-- Task item --
The lines from the first line of the entries through the line containing "## (1) The system" are to be repeated exactly, with both of those lines included.

-- Data listing --
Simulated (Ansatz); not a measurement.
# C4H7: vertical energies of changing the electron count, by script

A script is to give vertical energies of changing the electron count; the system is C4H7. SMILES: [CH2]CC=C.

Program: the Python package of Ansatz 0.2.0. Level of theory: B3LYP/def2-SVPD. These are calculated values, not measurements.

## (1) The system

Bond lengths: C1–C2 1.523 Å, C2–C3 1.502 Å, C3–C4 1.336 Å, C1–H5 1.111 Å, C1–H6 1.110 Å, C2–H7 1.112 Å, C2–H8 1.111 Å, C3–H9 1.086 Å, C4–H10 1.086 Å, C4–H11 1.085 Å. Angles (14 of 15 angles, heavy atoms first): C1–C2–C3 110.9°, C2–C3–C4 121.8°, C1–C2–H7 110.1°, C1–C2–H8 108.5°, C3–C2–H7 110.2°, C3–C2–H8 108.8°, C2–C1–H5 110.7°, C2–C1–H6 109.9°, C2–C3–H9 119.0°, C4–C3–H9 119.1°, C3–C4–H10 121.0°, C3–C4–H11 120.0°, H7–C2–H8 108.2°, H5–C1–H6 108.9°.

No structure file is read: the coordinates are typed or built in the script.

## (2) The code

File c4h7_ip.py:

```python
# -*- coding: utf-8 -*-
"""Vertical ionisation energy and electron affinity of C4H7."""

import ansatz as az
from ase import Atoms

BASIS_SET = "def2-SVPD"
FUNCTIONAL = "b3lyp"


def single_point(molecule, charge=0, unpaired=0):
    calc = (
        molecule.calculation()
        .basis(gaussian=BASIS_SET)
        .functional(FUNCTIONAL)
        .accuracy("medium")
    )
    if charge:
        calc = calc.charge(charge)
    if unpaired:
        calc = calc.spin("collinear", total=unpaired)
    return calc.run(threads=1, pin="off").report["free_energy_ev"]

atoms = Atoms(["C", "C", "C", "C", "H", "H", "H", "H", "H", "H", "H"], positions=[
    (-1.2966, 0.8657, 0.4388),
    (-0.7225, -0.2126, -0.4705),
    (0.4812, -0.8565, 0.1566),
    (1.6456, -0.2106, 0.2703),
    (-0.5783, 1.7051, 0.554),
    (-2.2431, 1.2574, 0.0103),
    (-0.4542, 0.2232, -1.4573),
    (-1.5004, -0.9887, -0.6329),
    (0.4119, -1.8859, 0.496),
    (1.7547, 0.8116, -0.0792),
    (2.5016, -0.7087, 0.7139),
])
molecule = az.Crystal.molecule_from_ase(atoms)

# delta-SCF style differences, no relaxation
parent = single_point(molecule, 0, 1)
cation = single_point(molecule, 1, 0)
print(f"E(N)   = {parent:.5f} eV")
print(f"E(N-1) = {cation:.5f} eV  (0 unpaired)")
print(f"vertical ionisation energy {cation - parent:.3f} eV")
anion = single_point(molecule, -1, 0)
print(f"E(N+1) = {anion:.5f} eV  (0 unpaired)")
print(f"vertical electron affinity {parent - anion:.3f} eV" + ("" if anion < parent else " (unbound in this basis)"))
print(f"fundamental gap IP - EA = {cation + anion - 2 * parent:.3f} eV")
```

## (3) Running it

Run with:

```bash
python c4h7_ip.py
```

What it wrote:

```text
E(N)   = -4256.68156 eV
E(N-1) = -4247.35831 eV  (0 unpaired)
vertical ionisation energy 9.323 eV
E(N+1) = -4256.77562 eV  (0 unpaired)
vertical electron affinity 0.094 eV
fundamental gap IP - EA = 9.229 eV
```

-- Problem solution --
Simulated (Ansatz); not a measurement.
# C4H7: vertical energies of changing the electron count, by script

A script is to give vertical energies of changing the electron count; the system is C4H7. SMILES: [CH2]CC=C.

Program: the Python package of Ansatz 0.2.0. Level of theory: B3LYP/def2-SVPD. These are calculated values, not measurements.

## (1) The system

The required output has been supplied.